_Exercise:_ Set out the listing word for word. End with the line that contains "Ansatz 0.2.0; plane-wave".

_Record extracts:_
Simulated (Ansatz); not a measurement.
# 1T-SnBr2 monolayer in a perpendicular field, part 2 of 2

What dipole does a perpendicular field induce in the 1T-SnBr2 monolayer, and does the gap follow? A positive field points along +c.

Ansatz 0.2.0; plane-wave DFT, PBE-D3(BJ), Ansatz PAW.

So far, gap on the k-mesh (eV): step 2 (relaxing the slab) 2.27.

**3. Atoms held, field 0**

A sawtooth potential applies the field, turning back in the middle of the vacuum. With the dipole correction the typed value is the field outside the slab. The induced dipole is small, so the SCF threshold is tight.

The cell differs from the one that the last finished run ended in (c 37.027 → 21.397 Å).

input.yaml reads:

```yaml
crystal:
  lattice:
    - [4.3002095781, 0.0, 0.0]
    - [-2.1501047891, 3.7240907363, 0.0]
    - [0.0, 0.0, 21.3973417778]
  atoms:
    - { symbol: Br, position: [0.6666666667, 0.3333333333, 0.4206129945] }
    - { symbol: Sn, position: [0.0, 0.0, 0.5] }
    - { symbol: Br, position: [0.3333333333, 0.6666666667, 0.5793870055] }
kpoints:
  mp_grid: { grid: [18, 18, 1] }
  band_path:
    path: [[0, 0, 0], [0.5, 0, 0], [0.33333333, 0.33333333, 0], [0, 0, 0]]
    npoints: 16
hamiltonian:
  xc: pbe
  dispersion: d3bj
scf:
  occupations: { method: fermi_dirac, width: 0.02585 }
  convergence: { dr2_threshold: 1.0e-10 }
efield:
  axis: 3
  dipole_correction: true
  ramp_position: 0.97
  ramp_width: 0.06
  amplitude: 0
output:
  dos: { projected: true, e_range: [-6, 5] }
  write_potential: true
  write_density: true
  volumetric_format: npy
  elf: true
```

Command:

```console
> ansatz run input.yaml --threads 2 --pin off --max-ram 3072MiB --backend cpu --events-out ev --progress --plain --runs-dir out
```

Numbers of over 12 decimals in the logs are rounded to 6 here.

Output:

_Exercise answer:_
Simulated (Ansatz); not a measurement.
# 1T-SnBr2 monolayer in a perpendicular field, part 2 of 2

What dipole does a perpendicular field induce in the 1T-SnBr2 monolayer, and does the gap follow? A positive field points along +c.

Ansatz 0.2.0; plane-wave DFT, PBE-D3(BJ), Ansatz PAW.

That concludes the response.